⟨

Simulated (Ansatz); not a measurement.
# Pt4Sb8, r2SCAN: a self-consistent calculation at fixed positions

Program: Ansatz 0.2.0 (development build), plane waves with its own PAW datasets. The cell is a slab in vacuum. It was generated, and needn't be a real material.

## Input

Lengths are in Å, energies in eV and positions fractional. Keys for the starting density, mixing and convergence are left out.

⟩

### Work request
Retype everything in the material above exactly.

### Exercise result
Simulated (Ansatz); not a measurement.
# Pt4Sb8, r2SCAN: a self-consistent calculation at fixed positions

Program: Ansatz 0.2.0 (development build), plane waves with its own PAW datasets. The cell is a slab in vacuum. It was generated, and needn't be a real material.

## Input

Lengths are in Å, energies in eV and positions fractional. Keys for the starting density, mixing and convergence are left out.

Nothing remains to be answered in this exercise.